» WORK ITEM: What is needed is an exact retyping of the records below, from the first line through the line that contains "Cr replaces a".

╭──

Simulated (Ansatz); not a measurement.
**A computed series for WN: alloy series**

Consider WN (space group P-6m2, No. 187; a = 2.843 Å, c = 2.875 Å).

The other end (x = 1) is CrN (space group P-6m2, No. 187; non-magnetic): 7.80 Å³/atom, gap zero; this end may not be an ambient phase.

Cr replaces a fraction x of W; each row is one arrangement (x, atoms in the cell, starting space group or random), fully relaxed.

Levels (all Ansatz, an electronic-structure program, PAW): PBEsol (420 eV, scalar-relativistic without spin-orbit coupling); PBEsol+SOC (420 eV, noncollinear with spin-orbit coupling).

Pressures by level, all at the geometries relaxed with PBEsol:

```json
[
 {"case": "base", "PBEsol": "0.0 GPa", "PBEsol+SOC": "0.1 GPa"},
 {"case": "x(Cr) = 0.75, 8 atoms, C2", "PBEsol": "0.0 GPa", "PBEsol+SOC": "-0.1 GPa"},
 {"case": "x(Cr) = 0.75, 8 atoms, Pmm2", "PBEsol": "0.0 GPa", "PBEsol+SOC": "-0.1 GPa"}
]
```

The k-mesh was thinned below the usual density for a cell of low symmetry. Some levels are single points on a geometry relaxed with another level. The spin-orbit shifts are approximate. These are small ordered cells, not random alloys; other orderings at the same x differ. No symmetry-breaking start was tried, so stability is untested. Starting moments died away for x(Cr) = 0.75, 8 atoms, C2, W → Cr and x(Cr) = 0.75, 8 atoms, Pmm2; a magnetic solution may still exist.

╰──

» RESULT:
Simulated (Ansatz); not a measurement.
**A computed series for WN: alloy series**

Consider WN (space group P-6m2, No. 187; a = 2.843 Å, c = 2.875 Å).

The other end (x = 1) is CrN (space group P-6m2, No. 187; non-magnetic): 7.80 Å³/atom, gap zero; this end may not be an ambient phase.

Cr replaces a fraction x of W; each row is one arrangement (x, atoms in the cell, starting space group or random), fully relaxed.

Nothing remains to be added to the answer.